#### ENTRIES SHOWN:

+===+

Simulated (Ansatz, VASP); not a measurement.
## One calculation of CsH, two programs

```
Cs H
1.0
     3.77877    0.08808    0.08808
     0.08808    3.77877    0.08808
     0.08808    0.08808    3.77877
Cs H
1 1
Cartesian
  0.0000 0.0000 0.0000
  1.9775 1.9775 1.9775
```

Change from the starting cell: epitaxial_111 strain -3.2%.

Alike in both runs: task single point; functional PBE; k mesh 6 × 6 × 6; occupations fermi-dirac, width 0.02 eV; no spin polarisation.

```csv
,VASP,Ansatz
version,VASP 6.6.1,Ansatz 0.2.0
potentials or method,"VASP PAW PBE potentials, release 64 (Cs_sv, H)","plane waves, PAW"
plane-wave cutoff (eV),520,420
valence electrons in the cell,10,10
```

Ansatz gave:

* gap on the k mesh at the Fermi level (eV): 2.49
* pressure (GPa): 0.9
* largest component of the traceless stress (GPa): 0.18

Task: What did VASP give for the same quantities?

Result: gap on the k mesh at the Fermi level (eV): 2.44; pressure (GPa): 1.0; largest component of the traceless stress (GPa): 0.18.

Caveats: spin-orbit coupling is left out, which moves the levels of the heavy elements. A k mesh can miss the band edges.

+===+

#### WORK ORDER:
Copy the data above in full, character for character.

#### WRITTEN RESPONSE:
Simulated (Ansatz, VASP); not a measurement.
## One calculation of CsH, two programs

```
Cs H
1.0
     3.77877    0.08808    0.08808
     0.08808    3.77877    0.08808
     0.08808    0.08808    3.77877
Cs H
1 1
Cartesian
  0.0000 0.0000 0.0000
  1.9775 1.9775 1.9775
```

Change from the starting cell: epitaxial_111 strain -3.2%.

Alike in both runs: task single point; functional PBE; k mesh 6 × 6 × 6; occupations fermi-dirac, width 0.02 eV; no spin polarisation.

```csv
,VASP,Ansatz
version,VASP 6.6.1,Ansatz 0.2.0
potentials or method,"VASP PAW PBE potentials, release 64 (Cs_sv, H)","plane waves, PAW"
plane-wave cutoff (eV),520,420
valence electrons in the cell,10,10
```

Ansatz gave:

* gap on the k mesh at the Fermi level (eV): 2.49
* pressure (GPa): 0.9
* largest component of the traceless stress (GPa): 0.18

Task: What did VASP give for the same quantities?

Result: gap on the k mesh at the Fermi level (eV): 2.44; pressure (GPa): 1.0; largest component of the traceless stress (GPa): 0.18.

Caveats: spin-orbit coupling is left out, which moves the levels of the heavy elements. A k mesh can miss the band edges.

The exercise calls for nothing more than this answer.